== WORK ORDER ==
Each line of the data should be given again exactly.

== RAW DATA ==

########

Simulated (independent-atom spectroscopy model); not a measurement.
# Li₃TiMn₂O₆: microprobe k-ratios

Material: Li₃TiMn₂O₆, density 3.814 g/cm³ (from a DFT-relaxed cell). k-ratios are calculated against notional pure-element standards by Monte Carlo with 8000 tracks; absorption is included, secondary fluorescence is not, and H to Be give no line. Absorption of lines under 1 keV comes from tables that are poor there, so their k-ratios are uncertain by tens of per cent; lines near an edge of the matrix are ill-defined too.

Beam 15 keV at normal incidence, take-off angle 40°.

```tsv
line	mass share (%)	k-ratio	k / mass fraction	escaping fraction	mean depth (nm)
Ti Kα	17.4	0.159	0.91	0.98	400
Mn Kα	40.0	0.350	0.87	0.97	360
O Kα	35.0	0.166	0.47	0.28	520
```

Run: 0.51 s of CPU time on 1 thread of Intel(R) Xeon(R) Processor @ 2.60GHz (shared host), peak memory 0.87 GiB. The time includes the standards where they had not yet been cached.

########

== EXERCISE RESULT ==
Simulated (independent-atom spectroscopy model); not a measurement.
# Li₃TiMn₂O₆: microprobe k-ratios

Material: Li₃TiMn₂O₆, density 3.814 g/cm³ (from a DFT-relaxed cell). k-ratios are calculated against notional pure-element standards by Monte Carlo with 8000 tracks; absorption is included, secondary fluorescence is not, and H to Be give no line. Absorption of lines under 1 keV comes from tables that are poor there, so their k-ratios are uncertain by tens of per cent; lines near an edge of the matrix are ill-defined too.

Beam 15 keV at normal incidence, take-off angle 40°.

```tsv
line	mass share (%)	k-ratio	k / mass fraction	escaping fraction	mean depth (nm)
Ti Kα	17.4	0.159	0.91	0.98	400
Mn Kα	40.0	0.350	0.87	0.97	360
O Kα	35.0	0.166	0.47	0.28	520
```

Run: 0.51 s of CPU time on 1 thread of Intel(R) Xeon(R) Processor @ 2.60GHz (shared host), peak memory 0.87 GiB. The time includes the standards where they had not yet been cached.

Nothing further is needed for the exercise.